→ **ASSIGNED TASK**: With both ends included, repeat exactly the lines of the entries below from the one containing "Alike in both" down to the one containing "Ansatz 0.2.0 |", and no others.

→ **STUDY MATERIAL**:
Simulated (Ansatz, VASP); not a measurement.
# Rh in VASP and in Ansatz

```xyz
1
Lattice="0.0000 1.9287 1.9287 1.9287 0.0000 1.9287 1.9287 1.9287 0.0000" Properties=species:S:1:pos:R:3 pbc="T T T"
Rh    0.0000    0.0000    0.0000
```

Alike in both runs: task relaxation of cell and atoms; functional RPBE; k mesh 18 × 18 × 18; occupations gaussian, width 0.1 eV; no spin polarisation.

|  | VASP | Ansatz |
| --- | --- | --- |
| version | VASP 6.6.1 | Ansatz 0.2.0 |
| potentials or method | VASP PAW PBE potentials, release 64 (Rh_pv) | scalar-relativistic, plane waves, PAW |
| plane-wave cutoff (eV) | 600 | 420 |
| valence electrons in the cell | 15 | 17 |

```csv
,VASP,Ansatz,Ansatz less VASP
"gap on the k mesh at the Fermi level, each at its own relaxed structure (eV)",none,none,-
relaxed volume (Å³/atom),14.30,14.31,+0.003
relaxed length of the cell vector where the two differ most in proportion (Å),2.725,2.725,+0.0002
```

→ **TASK OUTPUT**:
Alike in both runs: task relaxation of cell and atoms; functional RPBE; k mesh 18 × 18 × 18; occupations gaussian, width 0.1 eV; no spin polarisation.

|  | VASP | Ansatz |
| --- | --- | --- |
| version | VASP 6.6.1 | Ansatz 0.2.0 |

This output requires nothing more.